------ Listed entries

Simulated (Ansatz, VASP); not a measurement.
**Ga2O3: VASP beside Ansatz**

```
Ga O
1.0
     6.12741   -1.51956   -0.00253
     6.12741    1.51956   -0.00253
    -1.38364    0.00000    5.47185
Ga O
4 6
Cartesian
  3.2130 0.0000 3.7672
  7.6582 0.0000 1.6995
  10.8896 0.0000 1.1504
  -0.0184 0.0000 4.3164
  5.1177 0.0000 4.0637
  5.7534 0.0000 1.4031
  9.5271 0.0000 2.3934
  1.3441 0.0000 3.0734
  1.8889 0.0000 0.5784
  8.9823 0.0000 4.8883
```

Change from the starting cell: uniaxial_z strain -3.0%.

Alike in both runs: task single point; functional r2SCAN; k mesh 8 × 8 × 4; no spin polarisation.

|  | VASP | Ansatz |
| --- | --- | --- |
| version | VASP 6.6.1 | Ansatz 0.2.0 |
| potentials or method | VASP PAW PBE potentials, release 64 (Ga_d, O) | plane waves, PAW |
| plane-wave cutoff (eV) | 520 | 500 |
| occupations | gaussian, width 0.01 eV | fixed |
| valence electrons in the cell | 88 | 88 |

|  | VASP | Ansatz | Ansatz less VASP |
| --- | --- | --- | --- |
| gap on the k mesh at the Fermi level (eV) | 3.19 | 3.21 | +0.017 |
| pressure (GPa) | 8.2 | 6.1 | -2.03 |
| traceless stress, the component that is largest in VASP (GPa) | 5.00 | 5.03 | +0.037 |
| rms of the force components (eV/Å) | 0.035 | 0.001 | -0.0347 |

------------

§ Action item
Out of the data above, set down the lines from the one with "eV | fixed |" to the one with "5.03 | +0.037 |", both included, exactly as written and with no additions.

§ Answer space
| occupations | gaussian, width 0.01 eV | fixed |
| valence electrons in the cell | 88 | 88 |

|  | VASP | Ansatz | Ansatz less VASP |
| --- | --- | --- | --- |
| gap on the k mesh at the Fermi level (eV) | 3.19 | 3.21 | +0.017 |
| pressure (GPa) | 8.2 | 6.1 | -2.03 |
| traceless stress, the component that is largest in VASP (GPa) | 5.00 | 5.03 | +0.037 |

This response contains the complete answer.